Provided records
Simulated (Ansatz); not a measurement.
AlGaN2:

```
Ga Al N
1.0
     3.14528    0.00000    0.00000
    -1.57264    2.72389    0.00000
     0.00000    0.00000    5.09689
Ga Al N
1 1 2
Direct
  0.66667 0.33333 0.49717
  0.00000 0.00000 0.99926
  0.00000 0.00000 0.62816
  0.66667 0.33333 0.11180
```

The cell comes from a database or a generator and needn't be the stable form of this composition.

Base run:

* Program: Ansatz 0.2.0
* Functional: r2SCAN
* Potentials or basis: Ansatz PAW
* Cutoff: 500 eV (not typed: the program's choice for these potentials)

Work task
Transcribe every record verbatim.

Answer area
Simulated (Ansatz); not a measurement.
AlGaN2:

```
Ga Al N
1.0
     3.14528    0.00000    0.00000
    -1.57264    2.72389    0.00000
     0.00000    0.00000    5.09689
Ga Al N
1 1 2
Direct
  0.66667 0.33333 0.49717
  0.00000 0.00000 0.99926
  0.00000 0.00000 0.62816
  0.66667 0.33333 0.11180
```

The cell comes from a database or a generator and needn't be the stable form of this composition.

Base run:

* Program: Ansatz 0.2.0
* Functional: r2SCAN
* Potentials or basis: Ansatz PAW
* Cutoff: 500 eV (not typed: the program's choice for these potentials)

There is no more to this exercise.